Dataset entries:
════

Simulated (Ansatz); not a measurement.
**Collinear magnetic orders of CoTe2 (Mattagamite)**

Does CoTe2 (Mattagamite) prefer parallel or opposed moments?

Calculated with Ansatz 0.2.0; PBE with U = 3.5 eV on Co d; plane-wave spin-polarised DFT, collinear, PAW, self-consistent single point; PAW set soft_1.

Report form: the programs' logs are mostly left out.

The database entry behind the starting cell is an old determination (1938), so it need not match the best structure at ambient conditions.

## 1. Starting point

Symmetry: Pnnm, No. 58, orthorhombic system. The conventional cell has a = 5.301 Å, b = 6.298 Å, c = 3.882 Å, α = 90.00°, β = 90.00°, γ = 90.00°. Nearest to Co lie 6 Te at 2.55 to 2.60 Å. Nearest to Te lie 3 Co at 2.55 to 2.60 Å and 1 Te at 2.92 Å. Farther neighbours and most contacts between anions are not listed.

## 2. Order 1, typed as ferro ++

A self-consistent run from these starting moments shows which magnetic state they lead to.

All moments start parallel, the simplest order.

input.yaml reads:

════

Work request: All of the material should be written out again exactly.

Worked solution:
Simulated (Ansatz); not a measurement.
**Collinear magnetic orders of CoTe2 (Mattagamite)**

Does CoTe2 (Mattagamite) prefer parallel or opposed moments?

Calculated with Ansatz 0.2.0; PBE with U = 3.5 eV on Co d; plane-wave spin-polarised DFT, collinear, PAW, self-consistent single point; PAW set soft_1.

Report form: the programs' logs are mostly left out.

The database entry behind the starting cell is an old determination (1938), so it need not match the best structure at ambient conditions.

## 1. Starting point

Symmetry: Pnnm, No. 58, orthorhombic system. The conventional cell has a = 5.301 Å, b = 6.298 Å, c = 3.882 Å, α = 90.00°, β = 90.00°, γ = 90.00°. Nearest to Co lie 6 Te at 2.55 to 2.60 Å. Nearest to Te lie 3 Co at 2.55 to 2.60 Å and 1 Te at 2.92 Å. Farther neighbours and most contacts between anions are not listed.

## 2. Order 1, typed as ferro ++

A self-consistent run from these starting moments shows which magnetic state they lead to.

All moments start parallel, the simplest order.

input.yaml reads:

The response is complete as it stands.